• Required action
Each line of the data below from the one holding "A ball-and-stick picture" to the one holding "W bonds to six", inclusive, is to be reproduced exactly; no other line belongs in the answer.

════════════════
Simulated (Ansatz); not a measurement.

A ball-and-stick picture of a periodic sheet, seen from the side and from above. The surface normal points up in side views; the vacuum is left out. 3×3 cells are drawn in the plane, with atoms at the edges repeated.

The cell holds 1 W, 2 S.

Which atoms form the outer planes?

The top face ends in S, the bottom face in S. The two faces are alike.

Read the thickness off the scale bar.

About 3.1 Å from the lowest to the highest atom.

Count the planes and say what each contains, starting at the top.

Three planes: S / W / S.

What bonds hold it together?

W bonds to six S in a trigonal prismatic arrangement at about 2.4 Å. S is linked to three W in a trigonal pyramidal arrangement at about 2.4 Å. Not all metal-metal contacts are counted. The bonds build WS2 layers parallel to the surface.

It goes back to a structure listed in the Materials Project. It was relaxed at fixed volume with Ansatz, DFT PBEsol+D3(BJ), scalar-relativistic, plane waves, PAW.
════════════════

• Reply
A ball-and-stick picture of a periodic sheet, seen from the side and from above. The surface normal points up in side views; the vacuum is left out. 3×3 cells are drawn in the plane, with atoms at the edges repeated.

The cell holds 1 W, 2 S.

Which atoms form the outer planes?

The top face ends in S, the bottom face in S. The two faces are alike.

Read the thickness off the scale bar.

About 3.1 Å from the lowest to the highest atom.

Count the planes and say what each contains, starting at the top.

Three planes: S / W / S.

What bonds hold it together?

W bonds to six S in a trigonal prismatic arrangement at about 2.4 Å. S is linked to three W in a trigonal pyramidal arrangement at about 2.4 Å. Not all metal-metal contacts are counted. The bonds build WS2 layers parallel to the surface.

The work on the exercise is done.